◆ **TASK ITEM**
Write the listing below out again exactly, though only as far as the line with "Potentials: the earlier", which is included.

◆ **EXTRACTED ENTRIES**
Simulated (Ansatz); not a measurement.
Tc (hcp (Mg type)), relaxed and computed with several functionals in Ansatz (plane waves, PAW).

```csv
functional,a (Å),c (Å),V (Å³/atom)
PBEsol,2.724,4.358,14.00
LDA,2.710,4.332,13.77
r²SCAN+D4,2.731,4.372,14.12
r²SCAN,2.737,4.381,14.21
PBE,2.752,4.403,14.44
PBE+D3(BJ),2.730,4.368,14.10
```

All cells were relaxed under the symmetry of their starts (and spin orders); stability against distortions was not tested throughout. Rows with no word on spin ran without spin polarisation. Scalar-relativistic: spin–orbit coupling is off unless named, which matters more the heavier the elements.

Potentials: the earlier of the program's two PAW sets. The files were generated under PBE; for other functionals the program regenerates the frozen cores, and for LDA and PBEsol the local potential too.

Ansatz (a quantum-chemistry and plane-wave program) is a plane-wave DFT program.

◆ **WRITTEN REPLY**
Simulated (Ansatz); not a measurement.
Tc (hcp (Mg type)), relaxed and computed with several functionals in Ansatz (plane waves, PAW).

```csv
functional,a (Å),c (Å),V (Å³/atom)
PBEsol,2.724,4.358,14.00
LDA,2.710,4.332,13.77
r²SCAN+D4,2.731,4.372,14.12
r²SCAN,2.737,4.381,14.21
PBE,2.752,4.403,14.44
PBE+D3(BJ),2.730,4.368,14.10
```

All cells were relaxed under the symmetry of their starts (and spin orders); stability against distortions was not tested throughout. Rows with no word on spin ran without spin polarisation. Scalar-relativistic: spin–orbit coupling is off unless named, which matters more the heavier the elements.

Potentials: the earlier of the program's two PAW sets. The files were generated under PBE; for other functionals the program regenerates the frozen cores, and for LDA and PBEsol the local potential too.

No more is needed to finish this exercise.